• Record set:
┌──
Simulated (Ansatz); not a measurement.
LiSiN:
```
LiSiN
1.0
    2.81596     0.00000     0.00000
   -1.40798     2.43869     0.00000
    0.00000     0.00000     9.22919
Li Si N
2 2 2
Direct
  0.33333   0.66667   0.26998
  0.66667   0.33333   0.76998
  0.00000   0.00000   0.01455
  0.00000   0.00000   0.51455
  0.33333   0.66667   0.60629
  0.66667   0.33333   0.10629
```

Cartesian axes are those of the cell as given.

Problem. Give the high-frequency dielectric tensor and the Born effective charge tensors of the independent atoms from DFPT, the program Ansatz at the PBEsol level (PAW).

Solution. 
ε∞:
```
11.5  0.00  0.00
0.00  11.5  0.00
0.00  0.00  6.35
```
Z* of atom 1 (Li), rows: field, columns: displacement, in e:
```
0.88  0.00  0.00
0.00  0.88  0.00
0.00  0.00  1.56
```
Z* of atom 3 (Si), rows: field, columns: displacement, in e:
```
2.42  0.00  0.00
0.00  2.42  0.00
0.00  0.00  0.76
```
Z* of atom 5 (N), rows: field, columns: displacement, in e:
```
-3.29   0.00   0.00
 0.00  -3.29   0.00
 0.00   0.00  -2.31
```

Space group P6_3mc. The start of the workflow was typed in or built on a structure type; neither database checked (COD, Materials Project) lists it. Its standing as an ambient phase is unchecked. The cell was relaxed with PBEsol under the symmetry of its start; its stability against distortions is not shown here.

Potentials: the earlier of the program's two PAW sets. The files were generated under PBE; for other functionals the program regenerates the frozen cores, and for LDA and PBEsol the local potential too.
└──

• Action item:
Retype exactly the span of lines from the one with "Z* of atom 1" through the one with "Space group P6_3mc."; include both ends and omit the rest of the material.

• Response:
Z* of atom 1 (Li), rows: field, columns: displacement, in e:
```
0.88  0.00  0.00
0.00  0.88  0.00
0.00  0.00  1.56
```
Z* of atom 3 (Si), rows: field, columns: displacement, in e:
```
2.42  0.00  0.00
0.00  2.42  0.00
0.00  0.00  0.76
```
Z* of atom 5 (N), rows: field, columns: displacement, in e:
```
-3.29   0.00   0.00
 0.00  -3.29   0.00
 0.00   0.00  -2.31
```

Space group P6_3mc. The start of the workflow was typed in or built on a structure type; neither database checked (COD, Materials Project) lists it. Its standing as an ambient phase is unchecked. The cell was relaxed with PBEsol under the symmetry of its start; its stability against distortions is not shown here.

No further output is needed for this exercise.